= Beginning of Section =

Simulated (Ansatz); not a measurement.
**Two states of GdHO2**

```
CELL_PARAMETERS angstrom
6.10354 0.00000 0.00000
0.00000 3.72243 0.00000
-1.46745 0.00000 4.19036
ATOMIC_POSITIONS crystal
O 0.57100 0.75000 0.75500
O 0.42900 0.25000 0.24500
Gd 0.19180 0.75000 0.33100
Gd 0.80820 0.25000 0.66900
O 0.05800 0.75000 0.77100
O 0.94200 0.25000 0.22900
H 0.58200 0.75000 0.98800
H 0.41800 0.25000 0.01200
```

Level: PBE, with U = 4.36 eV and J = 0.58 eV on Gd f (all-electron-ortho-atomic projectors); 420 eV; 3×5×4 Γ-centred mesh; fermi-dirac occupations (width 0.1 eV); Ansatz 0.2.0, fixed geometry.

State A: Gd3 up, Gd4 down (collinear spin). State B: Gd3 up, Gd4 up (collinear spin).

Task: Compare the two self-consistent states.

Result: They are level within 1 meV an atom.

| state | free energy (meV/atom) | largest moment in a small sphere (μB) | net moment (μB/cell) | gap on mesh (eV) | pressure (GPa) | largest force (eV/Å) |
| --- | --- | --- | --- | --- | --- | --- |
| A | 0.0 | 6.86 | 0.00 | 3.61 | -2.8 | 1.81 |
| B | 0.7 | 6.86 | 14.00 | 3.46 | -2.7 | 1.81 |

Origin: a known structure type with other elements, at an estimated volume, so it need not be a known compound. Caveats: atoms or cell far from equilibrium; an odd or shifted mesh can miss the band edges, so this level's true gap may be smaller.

= End of Section =

Assignment: Only the lines from the top of the data through the line that contains "Result: They are level within 1 meV an atom." should be quoted, exactly as they stand.

Answer box:
Simulated (Ansatz); not a measurement.
**Two states of GdHO2**

```
CELL_PARAMETERS angstrom
6.10354 0.00000 0.00000
0.00000 3.72243 0.00000
-1.46745 0.00000 4.19036
ATOMIC_POSITIONS crystal
O 0.57100 0.75000 0.75500
O 0.42900 0.25000 0.24500
Gd 0.19180 0.75000 0.33100
Gd 0.80820 0.25000 0.66900
O 0.05800 0.75000 0.77100
O 0.94200 0.25000 0.22900
H 0.58200 0.75000 0.98800
H 0.41800 0.25000 0.01200
```

Level: PBE, with U = 4.36 eV and J = 0.58 eV on Gd f (all-electron-ortho-atomic projectors); 420 eV; 3×5×4 Γ-centred mesh; fermi-dirac occupations (width 0.1 eV); Ansatz 0.2.0, fixed geometry.

State A: Gd3 up, Gd4 down (collinear spin). State B: Gd3 up, Gd4 up (collinear spin).

Task: Compare the two self-consistent states.

Result: They are level within 1 meV an atom.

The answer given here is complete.